Task item
Lines outside the range are not wanted. Give again exactly the lines between the line holding "Task: Which form" and the line holding "Result: B is", inclusive, from the listing below.

Material provided
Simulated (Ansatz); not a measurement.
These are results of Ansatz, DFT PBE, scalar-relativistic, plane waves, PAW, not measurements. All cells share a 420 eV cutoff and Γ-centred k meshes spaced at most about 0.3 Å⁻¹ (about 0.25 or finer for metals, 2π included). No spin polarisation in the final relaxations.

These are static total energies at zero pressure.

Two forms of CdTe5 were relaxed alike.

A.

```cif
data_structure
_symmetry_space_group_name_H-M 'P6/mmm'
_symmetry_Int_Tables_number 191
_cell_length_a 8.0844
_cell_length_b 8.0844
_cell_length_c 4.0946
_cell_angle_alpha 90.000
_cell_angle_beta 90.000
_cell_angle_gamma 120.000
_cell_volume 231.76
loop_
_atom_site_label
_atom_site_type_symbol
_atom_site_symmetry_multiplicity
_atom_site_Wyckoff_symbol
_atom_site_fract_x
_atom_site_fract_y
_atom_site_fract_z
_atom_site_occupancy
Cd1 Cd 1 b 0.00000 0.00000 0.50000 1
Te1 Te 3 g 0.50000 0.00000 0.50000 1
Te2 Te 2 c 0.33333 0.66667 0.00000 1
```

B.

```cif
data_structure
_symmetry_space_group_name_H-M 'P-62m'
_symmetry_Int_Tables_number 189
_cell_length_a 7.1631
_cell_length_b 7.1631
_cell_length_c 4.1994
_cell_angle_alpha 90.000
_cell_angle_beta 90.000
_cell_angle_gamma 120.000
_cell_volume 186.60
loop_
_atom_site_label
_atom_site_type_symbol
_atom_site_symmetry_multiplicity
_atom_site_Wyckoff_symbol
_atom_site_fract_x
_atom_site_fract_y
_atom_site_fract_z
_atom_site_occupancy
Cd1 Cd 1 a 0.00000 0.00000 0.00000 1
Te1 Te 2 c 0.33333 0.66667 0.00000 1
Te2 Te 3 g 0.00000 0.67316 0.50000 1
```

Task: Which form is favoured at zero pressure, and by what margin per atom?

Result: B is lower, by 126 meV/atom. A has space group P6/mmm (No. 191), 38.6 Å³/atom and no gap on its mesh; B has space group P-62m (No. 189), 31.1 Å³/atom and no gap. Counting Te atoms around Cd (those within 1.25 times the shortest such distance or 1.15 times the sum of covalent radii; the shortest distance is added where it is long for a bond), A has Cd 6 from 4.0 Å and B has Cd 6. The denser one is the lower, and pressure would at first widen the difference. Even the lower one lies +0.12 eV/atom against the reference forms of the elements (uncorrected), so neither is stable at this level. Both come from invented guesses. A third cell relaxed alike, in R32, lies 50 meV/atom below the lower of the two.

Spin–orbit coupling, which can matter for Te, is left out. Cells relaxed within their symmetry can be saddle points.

Task solution
Task: Which form is favoured at zero pressure, and by what margin per atom?

Result: B is lower, by 126 meV/atom. A has space group P6/mmm (No. 191), 38.6 Å³/atom and no gap on its mesh; B has space group P-62m (No. 189), 31.1 Å³/atom and no gap. Counting Te atoms around Cd (those within 1.25 times the shortest such distance or 1.15 times the sum of covalent radii; the shortest distance is added where it is long for a bond), A has Cd 6 from 4.0 Å and B has Cd 6. The denser one is the lower, and pressure would at first widen the difference. Even the lower one lies +0.12 eV/atom against the reference forms of the elements (uncorrected), so neither is stable at this level. Both come from invented guesses. A third cell relaxed alike, in R32, lies 50 meV/atom below the lower of the two.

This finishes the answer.